### [Provided material]
#####

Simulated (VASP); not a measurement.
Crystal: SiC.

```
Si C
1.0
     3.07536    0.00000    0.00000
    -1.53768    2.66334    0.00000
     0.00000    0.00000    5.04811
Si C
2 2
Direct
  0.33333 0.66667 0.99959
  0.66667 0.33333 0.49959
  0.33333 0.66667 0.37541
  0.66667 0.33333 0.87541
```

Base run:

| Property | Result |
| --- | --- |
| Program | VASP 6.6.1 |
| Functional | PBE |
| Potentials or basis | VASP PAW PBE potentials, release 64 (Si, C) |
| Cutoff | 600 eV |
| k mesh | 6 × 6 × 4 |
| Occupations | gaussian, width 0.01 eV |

#####

### [Work item]
Output the whole listing exactly, leaving nothing out.

### [Answer box]
Simulated (VASP); not a measurement.
Crystal: SiC.

```
Si C
1.0
     3.07536    0.00000    0.00000
    -1.53768    2.66334    0.00000
     0.00000    0.00000    5.04811
Si C
2 2
Direct
  0.33333 0.66667 0.99959
  0.66667 0.33333 0.49959
  0.33333 0.66667 0.37541
  0.66667 0.33333 0.87541
```

Base run:

| Property | Result |
| --- | --- |
| Program | VASP 6.6.1 |
| Functional | PBE |
| Potentials or basis | VASP PAW PBE potentials, release 64 (Si, C) |
| Cutoff | 600 eV |
| k mesh | 6 × 6 × 4 |
| Occupations | gaussian, width 0.01 eV |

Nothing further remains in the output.